### Exercise
Which lines below fall between the one containing "The structure is" and the one containing "### Step 2. Reference phase"? Repeat them exactly, counting both of those lines, and add nothing else.

### Information provided
════════════════════
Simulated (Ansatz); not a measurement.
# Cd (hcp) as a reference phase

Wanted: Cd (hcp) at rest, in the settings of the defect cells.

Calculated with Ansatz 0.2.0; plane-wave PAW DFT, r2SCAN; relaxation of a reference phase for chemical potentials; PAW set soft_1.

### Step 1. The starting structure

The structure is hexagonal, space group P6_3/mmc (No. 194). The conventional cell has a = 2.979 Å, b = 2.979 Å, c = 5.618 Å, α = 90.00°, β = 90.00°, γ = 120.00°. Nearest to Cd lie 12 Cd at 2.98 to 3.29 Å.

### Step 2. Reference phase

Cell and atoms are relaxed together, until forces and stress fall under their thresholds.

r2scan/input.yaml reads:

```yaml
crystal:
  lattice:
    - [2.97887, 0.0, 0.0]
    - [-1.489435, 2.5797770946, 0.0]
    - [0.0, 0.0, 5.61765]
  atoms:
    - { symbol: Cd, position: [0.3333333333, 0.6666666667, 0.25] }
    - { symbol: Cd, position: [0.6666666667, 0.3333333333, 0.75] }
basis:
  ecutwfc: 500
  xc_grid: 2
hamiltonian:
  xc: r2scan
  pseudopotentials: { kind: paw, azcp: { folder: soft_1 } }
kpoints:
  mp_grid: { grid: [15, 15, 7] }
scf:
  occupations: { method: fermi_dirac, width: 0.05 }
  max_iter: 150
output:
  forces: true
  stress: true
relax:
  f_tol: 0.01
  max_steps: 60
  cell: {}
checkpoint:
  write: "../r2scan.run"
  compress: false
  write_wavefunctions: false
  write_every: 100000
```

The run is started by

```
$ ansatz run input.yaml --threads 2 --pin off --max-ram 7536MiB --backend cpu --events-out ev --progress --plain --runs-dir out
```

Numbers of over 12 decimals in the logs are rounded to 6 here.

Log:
════════════════════

### Solution
The structure is hexagonal, space group P6_3/mmc (No. 194). The conventional cell has a = 2.979 Å, b = 2.979 Å, c = 5.618 Å, α = 90.00°, β = 90.00°, γ = 120.00°. Nearest to Cd lie 12 Cd at 2.98 to 3.29 Å.

### Step 2. Reference phase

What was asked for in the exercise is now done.